START Dataset content

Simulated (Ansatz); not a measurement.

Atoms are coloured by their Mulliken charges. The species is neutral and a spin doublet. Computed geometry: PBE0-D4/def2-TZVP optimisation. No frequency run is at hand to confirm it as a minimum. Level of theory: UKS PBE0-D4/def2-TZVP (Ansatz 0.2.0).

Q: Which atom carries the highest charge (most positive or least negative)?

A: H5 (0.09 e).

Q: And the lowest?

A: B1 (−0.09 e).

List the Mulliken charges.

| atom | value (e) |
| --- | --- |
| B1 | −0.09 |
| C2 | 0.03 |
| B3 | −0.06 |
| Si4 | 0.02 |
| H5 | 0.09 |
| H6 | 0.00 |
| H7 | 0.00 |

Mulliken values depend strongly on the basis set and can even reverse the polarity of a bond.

END Dataset content

Work request ▸ Of the entries above, repeat exactly the lines from the line with "Q: Which atom" through the line with "H7 | 0.00 |", both of them included.

Answer section ▸
Q: Which atom carries the highest charge (most positive or least negative)?

A: H5 (0.09 e).

Q: And the lowest?

A: B1 (−0.09 e).

List the Mulliken charges.

| atom | value (e) |
| --- | --- |
| B1 | −0.09 |
| C2 | 0.03 |
| B3 | −0.06 |
| Si4 | 0.02 |
| H5 | 0.09 |
| H6 | 0.00 |
| H7 | 0.00 |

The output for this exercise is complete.